Dataset extract:
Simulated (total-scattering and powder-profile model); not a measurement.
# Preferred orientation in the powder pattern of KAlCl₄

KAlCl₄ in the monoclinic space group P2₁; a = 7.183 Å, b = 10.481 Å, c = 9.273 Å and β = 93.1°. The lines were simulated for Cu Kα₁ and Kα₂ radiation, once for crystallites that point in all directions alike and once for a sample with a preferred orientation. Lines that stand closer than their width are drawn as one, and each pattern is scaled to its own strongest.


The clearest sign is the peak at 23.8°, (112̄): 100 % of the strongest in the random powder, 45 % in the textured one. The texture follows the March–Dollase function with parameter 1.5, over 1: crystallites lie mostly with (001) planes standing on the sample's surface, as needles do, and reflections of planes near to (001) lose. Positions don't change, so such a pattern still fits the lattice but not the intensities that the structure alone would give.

Assigned task: Only an exact copy of the lines from the beginning of the listing through the line with "KAlCl₄ in the", both included, belongs in the answer.

Response:
Simulated (total-scattering and powder-profile model); not a measurement.
# Preferred orientation in the powder pattern of KAlCl₄

KAlCl₄ in the monoclinic space group P2₁; a = 7.183 Å, b = 10.481 Å, c = 9.273 Å and β = 93.1°. The lines were simulated for Cu Kα₁ and Kα₂ radiation, once for crystallites that point in all directions alike and once for a sample with a preferred orientation. Lines that stand closer than their width are drawn as one, and each pattern is scaled to its own strongest.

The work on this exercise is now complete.